**Provided information**
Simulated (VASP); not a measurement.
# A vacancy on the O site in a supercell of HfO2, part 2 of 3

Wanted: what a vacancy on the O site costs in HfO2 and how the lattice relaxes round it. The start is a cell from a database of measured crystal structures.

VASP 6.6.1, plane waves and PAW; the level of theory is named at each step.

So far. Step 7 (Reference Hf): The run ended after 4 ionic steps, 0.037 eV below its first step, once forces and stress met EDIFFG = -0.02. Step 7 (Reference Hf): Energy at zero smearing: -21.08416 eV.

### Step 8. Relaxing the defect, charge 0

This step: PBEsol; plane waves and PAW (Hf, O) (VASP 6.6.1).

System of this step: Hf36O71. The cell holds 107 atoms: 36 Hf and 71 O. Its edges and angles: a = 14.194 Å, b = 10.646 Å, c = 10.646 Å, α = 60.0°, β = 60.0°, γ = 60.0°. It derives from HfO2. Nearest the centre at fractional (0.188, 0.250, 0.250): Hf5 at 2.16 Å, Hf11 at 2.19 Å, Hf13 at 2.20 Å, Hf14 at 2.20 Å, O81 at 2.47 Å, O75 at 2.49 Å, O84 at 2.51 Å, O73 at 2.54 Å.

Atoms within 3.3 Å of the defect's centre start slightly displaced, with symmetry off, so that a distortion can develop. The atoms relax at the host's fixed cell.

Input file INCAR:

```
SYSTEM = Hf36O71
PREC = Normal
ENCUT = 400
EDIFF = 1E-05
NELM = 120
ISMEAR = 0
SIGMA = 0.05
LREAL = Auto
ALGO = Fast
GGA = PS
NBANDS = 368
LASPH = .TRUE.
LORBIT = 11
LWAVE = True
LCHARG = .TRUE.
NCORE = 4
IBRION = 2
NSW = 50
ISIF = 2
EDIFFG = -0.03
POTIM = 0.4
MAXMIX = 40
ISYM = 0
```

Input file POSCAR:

**Exercise**
Look above for the line containing "VASP 6.6.1, plane" and the line containing "System of this". Transcribe both, with the lines between them, exactly.

**Task response**
VASP 6.6.1, plane waves and PAW; the level of theory is named at each step.

So far. Step 7 (Reference Hf): The run ended after 4 ionic steps, 0.037 eV below its first step, once forces and stress met EDIFFG = -0.02. Step 7 (Reference Hf): Energy at zero smearing: -21.08416 eV.

### Step 8. Relaxing the defect, charge 0

This step: PBEsol; plane waves and PAW (Hf, O) (VASP 6.6.1).

System of this step: Hf36O71. The cell holds 107 atoms: 36 Hf and 71 O. Its edges and angles: a = 14.194 Å, b = 10.646 Å, c = 10.646 Å, α = 60.0°, β = 60.0°, γ = 60.0°. It derives from HfO2. Nearest the centre at fractional (0.188, 0.250, 0.250): Hf5 at 2.16 Å, Hf11 at 2.19 Å, Hf13 at 2.20 Å, Hf14 at 2.20 Å, O81 at 2.47 Å, O75 at 2.49 Å, O84 at 2.51 Å, O73 at 2.54 Å.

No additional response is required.